**Given records**.
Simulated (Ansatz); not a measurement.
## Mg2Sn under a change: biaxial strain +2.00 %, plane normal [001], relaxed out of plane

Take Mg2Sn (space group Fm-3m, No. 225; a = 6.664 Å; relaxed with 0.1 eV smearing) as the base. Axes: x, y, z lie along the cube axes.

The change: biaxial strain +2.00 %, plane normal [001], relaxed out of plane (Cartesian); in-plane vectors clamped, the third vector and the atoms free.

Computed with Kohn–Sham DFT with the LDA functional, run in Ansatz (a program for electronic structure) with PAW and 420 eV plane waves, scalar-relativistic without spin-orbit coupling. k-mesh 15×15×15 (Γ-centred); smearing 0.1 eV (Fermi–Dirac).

**Work item**. Transcribe all of the material without omitting a line.

**Answer box**.
Simulated (Ansatz); not a measurement.
## Mg2Sn under a change: biaxial strain +2.00 %, plane normal [001], relaxed out of plane

Take Mg2Sn (space group Fm-3m, No. 225; a = 6.664 Å; relaxed with 0.1 eV smearing) as the base. Axes: x, y, z lie along the cube axes.

The change: biaxial strain +2.00 %, plane normal [001], relaxed out of plane (Cartesian); in-plane vectors clamped, the third vector and the atoms free.

Computed with Kohn–Sham DFT with the LDA functional, run in Ansatz (a program for electronic structure) with PAW and 420 eV plane waves, scalar-relativistic without spin-orbit coupling. k-mesh 15×15×15 (Γ-centred); smearing 0.1 eV (Fermi–Dirac).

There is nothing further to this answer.